═══

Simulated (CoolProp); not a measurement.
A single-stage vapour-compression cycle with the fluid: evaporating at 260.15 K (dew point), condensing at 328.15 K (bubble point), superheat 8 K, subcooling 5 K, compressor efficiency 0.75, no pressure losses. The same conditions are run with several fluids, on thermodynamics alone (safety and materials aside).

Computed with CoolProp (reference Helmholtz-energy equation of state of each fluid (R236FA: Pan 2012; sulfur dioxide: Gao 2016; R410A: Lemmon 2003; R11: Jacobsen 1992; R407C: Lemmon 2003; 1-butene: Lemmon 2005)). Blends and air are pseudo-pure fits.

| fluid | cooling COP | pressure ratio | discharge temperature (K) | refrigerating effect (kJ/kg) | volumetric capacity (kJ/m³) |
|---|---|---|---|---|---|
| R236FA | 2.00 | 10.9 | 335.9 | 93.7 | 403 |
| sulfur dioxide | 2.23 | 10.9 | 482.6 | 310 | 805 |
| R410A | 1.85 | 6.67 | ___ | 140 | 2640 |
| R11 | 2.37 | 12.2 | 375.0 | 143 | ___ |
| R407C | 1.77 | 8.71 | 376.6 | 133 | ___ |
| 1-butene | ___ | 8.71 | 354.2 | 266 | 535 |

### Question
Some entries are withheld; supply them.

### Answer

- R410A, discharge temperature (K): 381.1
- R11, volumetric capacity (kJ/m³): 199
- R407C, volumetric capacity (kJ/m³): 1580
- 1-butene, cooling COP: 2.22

═══

Please give an exact copy of the lines above, beginning with the line containing "376.6 | 133 | ___ |" and running through the line containing "- R407C, volumetric capacity (kJ/m³): 1580", and of no other lines.

| R407C | 1.77 | 8.71 | 376.6 | 133 | ___ |
| 1-butene | ___ | 8.71 | 354.2 | 266 | 535 |

### Question
Some entries are withheld; supply them.

### Answer

- R410A, discharge temperature (K): 381.1
- R11, volumetric capacity (kJ/m³): 199
- R407C, volumetric capacity (kJ/m³): 1580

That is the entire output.